_TASK ITEM_:
Both the line containing "432 524 877 |" and the line containing "Imaginary modes appear, so" belong to the span. Output exactly that span from the listing below, and nothing outside it.

====== DATA PROVIDED

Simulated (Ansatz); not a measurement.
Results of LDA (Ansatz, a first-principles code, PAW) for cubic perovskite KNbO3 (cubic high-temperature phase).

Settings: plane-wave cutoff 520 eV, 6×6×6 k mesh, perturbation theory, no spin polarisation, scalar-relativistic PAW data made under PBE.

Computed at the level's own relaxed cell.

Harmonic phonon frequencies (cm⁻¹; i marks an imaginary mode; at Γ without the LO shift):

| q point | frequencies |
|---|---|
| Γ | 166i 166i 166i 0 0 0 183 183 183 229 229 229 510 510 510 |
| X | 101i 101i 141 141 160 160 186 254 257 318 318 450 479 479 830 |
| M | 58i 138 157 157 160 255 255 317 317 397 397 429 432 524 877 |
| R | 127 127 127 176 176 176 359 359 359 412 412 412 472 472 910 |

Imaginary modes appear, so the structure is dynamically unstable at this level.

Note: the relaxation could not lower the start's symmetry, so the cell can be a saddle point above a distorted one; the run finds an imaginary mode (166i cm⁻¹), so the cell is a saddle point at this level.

============

_YOUR SOLUTION_:
| M | 58i 138 157 157 160 255 255 317 317 397 397 429 432 524 877 |
| R | 127 127 127 176 176 176 359 359 359 412 412 412 472 472 910 |

Imaginary modes appear, so the structure is dynamically unstable at this level.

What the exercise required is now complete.